Task item
All lines up to and including the one that contains "### Step 2. The script" are to be transcribed exactly, starting from the first line of the records.

Extracted material
Start of Block
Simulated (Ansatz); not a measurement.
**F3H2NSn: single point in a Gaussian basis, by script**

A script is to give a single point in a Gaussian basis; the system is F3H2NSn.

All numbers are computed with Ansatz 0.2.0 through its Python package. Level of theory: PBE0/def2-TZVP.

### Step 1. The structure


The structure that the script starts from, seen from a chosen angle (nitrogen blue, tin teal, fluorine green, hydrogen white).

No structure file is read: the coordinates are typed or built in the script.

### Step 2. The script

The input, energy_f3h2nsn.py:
End of Block

Worked solution
Simulated (Ansatz); not a measurement.
**F3H2NSn: single point in a Gaussian basis, by script**

A script is to give a single point in a Gaussian basis; the system is F3H2NSn.

All numbers are computed with Ansatz 0.2.0 through its Python package. Level of theory: PBE0/def2-TZVP.

### Step 1. The structure


The structure that the script starts from, seen from a chosen angle (nitrogen blue, tin teal, fluorine green, hydrogen white).

No structure file is read: the coordinates are typed or built in the script.

### Step 2. The script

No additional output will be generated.